### Activity
Everything from the line containing "Input of a VASP" through the line containing "Potentials or basis: VASP" should be repeated exactly, and nothing else from the data.

### Raw data

== Segment start ==

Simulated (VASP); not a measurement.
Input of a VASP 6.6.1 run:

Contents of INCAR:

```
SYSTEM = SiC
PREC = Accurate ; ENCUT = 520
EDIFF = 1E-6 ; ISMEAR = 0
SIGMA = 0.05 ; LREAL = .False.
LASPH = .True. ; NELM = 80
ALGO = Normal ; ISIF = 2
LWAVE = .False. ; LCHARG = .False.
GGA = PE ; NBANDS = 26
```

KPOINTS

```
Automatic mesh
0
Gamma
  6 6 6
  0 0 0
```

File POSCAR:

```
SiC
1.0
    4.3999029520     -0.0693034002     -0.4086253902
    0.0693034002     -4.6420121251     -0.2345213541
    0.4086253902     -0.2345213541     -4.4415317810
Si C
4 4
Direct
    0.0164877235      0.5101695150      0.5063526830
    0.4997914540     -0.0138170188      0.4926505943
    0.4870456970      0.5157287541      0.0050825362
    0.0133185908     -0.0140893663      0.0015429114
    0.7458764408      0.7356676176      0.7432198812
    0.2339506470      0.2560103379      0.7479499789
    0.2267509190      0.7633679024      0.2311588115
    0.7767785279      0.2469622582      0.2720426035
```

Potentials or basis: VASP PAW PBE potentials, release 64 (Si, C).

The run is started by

== Segment end ==

### Exercise answer
Input of a VASP 6.6.1 run:

Contents of INCAR:

```
SYSTEM = SiC
PREC = Accurate ; ENCUT = 520
EDIFF = 1E-6 ; ISMEAR = 0
SIGMA = 0.05 ; LREAL = .False.
LASPH = .True. ; NELM = 80
ALGO = Normal ; ISIF = 2
LWAVE = .False. ; LCHARG = .False.
GGA = PE ; NBANDS = 26
```

KPOINTS

```
Automatic mesh
0
Gamma
  6 6 6
  0 0 0
```

File POSCAR:

```
SiC
1.0
    4.3999029520     -0.0693034002     -0.4086253902
    0.0693034002     -4.6420121251     -0.2345213541
    0.4086253902     -0.2345213541     -4.4415317810
Si C
4 4
Direct
    0.0164877235      0.5101695150      0.5063526830
    0.4997914540     -0.0138170188      0.4926505943
    0.4870456970      0.5157287541      0.0050825362
    0.0133185908     -0.0140893663      0.0015429114
    0.7458764408      0.7356676176      0.7432198812
    0.2339506470      0.2560103379      0.7479499789
    0.2267509190      0.7633679024      0.2311588115
    0.7767785279      0.2469622582      0.2720426035
```

Potentials or basis: VASP PAW PBE potentials, release 64 (Si, C).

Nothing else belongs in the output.